§ **Exercise**
An exact restatement of the records below is expected.

----------

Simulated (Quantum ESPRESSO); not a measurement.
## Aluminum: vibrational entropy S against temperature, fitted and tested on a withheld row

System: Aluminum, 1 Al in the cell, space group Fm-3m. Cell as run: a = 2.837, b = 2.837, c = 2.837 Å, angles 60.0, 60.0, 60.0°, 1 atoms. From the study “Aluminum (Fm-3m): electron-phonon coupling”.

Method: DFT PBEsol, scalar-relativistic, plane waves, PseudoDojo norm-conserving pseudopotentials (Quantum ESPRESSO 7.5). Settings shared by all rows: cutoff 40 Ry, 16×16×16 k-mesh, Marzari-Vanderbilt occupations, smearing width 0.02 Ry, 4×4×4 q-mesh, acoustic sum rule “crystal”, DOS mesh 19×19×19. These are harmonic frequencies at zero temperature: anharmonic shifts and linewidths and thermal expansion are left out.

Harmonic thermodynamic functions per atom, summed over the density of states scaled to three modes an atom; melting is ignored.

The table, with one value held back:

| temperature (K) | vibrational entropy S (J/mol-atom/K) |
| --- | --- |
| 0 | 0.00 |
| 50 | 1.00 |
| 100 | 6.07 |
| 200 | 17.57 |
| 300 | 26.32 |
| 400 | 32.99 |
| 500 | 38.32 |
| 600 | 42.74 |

----------

§ **Written answer**
Simulated (Quantum ESPRESSO); not a measurement.
## Aluminum: vibrational entropy S against temperature, fitted and tested on a withheld row

System: Aluminum, 1 Al in the cell, space group Fm-3m. Cell as run: a = 2.837, b = 2.837, c = 2.837 Å, angles 60.0, 60.0, 60.0°, 1 atoms. From the study “Aluminum (Fm-3m): electron-phonon coupling”.

Method: DFT PBEsol, scalar-relativistic, plane waves, PseudoDojo norm-conserving pseudopotentials (Quantum ESPRESSO 7.5). Settings shared by all rows: cutoff 40 Ry, 16×16×16 k-mesh, Marzari-Vanderbilt occupations, smearing width 0.02 Ry, 4×4×4 q-mesh, acoustic sum rule “crystal”, DOS mesh 19×19×19. These are harmonic frequencies at zero temperature: anharmonic shifts and linewidths and thermal expansion are left out.

Harmonic thermodynamic functions per atom, summed over the density of states scaled to three modes an atom; melting is ignored.

The table, with one value held back:

| temperature (K) | vibrational entropy S (J/mol-atom/K) |
| --- | --- |
| 0 | 0.00 |
| 50 | 1.00 |
| 100 | 6.07 |
| 200 | 17.57 |
| 300 | 26.32 |
| 400 | 32.99 |
| 500 | 38.32 |
| 600 | 42.74 |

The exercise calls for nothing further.